--- Data listing Enclosed Below ---

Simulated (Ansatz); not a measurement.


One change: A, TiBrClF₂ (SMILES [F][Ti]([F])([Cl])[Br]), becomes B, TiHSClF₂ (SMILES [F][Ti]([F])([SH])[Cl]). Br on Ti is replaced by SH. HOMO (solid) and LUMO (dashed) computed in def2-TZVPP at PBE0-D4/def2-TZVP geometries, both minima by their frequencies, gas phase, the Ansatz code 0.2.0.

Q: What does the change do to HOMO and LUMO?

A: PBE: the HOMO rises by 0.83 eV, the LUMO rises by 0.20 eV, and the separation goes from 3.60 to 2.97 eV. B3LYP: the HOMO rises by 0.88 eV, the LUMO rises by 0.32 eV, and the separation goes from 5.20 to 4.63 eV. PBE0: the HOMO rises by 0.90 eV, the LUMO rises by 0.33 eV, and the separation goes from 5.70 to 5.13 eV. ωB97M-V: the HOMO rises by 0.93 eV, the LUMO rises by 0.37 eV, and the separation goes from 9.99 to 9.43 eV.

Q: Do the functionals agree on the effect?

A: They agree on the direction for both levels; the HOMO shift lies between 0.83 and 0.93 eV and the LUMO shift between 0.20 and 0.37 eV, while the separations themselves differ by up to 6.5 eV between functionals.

--- End of Enclosed Data listing ---

Activity: Within the data above, the lines from the one with "Q: What does the change do to HOMO and LUMO?" to the one with "Q: Do the functionals agree on the effect?" must be repeated exactly; no other line belongs in the answer.

Written reply:
Q: What does the change do to HOMO and LUMO?

A: PBE: the HOMO rises by 0.83 eV, the LUMO rises by 0.20 eV, and the separation goes from 3.60 to 2.97 eV. B3LYP: the HOMO rises by 0.88 eV, the LUMO rises by 0.32 eV, and the separation goes from 5.20 to 4.63 eV. PBE0: the HOMO rises by 0.90 eV, the LUMO rises by 0.33 eV, and the separation goes from 5.70 to 5.13 eV. ωB97M-V: the HOMO rises by 0.93 eV, the LUMO rises by 0.37 eV, and the separation goes from 9.99 to 9.43 eV.

Q: Do the functionals agree on the effect?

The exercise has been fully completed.